Data under study
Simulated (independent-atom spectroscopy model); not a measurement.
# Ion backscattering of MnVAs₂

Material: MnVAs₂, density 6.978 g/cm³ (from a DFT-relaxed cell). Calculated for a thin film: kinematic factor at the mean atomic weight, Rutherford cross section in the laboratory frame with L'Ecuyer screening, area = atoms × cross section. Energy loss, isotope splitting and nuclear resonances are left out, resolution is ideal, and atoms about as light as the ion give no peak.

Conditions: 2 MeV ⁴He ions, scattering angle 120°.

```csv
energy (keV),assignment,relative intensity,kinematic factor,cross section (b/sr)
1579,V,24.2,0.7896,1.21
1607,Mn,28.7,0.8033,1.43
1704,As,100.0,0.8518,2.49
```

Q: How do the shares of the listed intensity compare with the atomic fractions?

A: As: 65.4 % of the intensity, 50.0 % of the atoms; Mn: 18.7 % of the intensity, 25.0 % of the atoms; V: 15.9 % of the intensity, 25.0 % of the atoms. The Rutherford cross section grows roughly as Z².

Assignment
In the entries above, restate word for word the lines between the one holding "Conditions: 2 MeV" and the one holding "Q: How do the", inclusive, and nothing besides.

Response area
Conditions: 2 MeV ⁴He ions, scattering angle 120°.

```csv
energy (keV),assignment,relative intensity,kinematic factor,cross section (b/sr)
1579,V,24.2,0.7896,1.21
1607,Mn,28.7,0.8033,1.43
1704,As,100.0,0.8518,2.49
```

Q: How do the shares of the listed intensity compare with the atomic fractions?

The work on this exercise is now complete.